Supplied entries:
>>

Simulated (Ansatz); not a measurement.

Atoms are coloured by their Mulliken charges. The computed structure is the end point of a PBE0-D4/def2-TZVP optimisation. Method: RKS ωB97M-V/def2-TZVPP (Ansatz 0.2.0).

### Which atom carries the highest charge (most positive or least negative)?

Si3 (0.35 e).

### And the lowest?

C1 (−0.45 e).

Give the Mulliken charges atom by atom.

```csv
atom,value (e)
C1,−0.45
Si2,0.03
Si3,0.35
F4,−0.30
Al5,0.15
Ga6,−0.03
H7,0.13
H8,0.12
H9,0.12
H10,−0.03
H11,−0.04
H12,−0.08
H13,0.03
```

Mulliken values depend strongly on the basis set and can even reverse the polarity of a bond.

<<

Requirement:
Output all preceding records character for character.

Solution:
Simulated (Ansatz); not a measurement.

Atoms are coloured by their Mulliken charges. The computed structure is the end point of a PBE0-D4/def2-TZVP optimisation. Method: RKS ωB97M-V/def2-TZVPP (Ansatz 0.2.0).

### Which atom carries the highest charge (most positive or least negative)?

Si3 (0.35 e).

### And the lowest?

C1 (−0.45 e).

Give the Mulliken charges atom by atom.

```csv
atom,value (e)
C1,−0.45
Si2,0.03
Si3,0.35
F4,−0.30
Al5,0.15
Ga6,−0.03
H7,0.13
H8,0.12
H9,0.12
H10,−0.03
H11,−0.04
H12,−0.08
H13,0.03
```

Mulliken values depend strongly on the basis set and can even reverse the polarity of a bond.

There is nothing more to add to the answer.